▽

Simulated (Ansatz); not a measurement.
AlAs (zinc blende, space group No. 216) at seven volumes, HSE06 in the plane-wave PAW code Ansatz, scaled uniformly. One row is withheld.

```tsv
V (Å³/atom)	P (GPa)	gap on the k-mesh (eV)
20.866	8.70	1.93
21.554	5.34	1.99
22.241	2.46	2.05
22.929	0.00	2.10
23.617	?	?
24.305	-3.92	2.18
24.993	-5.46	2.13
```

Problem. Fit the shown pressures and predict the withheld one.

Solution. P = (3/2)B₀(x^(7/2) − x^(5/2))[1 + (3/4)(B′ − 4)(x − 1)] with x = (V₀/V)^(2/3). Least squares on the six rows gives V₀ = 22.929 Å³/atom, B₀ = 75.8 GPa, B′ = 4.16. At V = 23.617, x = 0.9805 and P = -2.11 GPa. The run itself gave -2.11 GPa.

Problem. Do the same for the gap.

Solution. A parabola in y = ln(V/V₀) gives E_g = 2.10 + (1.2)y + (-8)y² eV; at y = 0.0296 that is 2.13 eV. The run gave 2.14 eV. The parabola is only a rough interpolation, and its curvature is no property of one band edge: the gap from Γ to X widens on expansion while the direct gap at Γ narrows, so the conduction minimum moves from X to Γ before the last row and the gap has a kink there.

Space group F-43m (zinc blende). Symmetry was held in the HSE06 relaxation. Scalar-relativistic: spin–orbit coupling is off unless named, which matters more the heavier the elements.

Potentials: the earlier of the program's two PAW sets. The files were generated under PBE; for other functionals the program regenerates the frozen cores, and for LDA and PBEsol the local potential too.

△

**WORK ORDER:** Restate each record above word for word.

**YOUR RESPONSE:**
Simulated (Ansatz); not a measurement.
AlAs (zinc blende, space group No. 216) at seven volumes, HSE06 in the plane-wave PAW code Ansatz, scaled uniformly. One row is withheld.

```tsv
V (Å³/atom)	P (GPa)	gap on the k-mesh (eV)
20.866	8.70	1.93
21.554	5.34	1.99
22.241	2.46	2.05
22.929	0.00	2.10
23.617	?	?
24.305	-3.92	2.18
24.993	-5.46	2.13
```

Problem. Fit the shown pressures and predict the withheld one.

Solution. P = (3/2)B₀(x^(7/2) − x^(5/2))[1 + (3/4)(B′ − 4)(x − 1)] with x = (V₀/V)^(2/3). Least squares on the six rows gives V₀ = 22.929 Å³/atom, B₀ = 75.8 GPa, B′ = 4.16. At V = 23.617, x = 0.9805 and P = -2.11 GPa. The run itself gave -2.11 GPa.

Problem. Do the same for the gap.

Solution. A parabola in y = ln(V/V₀) gives E_g = 2.10 + (1.2)y + (-8)y² eV; at y = 0.0296 that is 2.13 eV. The run gave 2.14 eV. The parabola is only a rough interpolation, and its curvature is no property of one band edge: the gap from Γ to X widens on expansion while the direct gap at Γ narrows, so the conduction minimum moves from X to Γ before the last row and the gap has a kink there.

Space group F-43m (zinc blende). Symmetry was held in the HSE06 relaxation. Scalar-relativistic: spin–orbit coupling is off unless named, which matters more the heavier the elements.

Potentials: the earlier of the program's two PAW sets. The files were generated under PBE; for other functionals the program regenerates the frozen cores, and for LDA and PBEsol the local potential too.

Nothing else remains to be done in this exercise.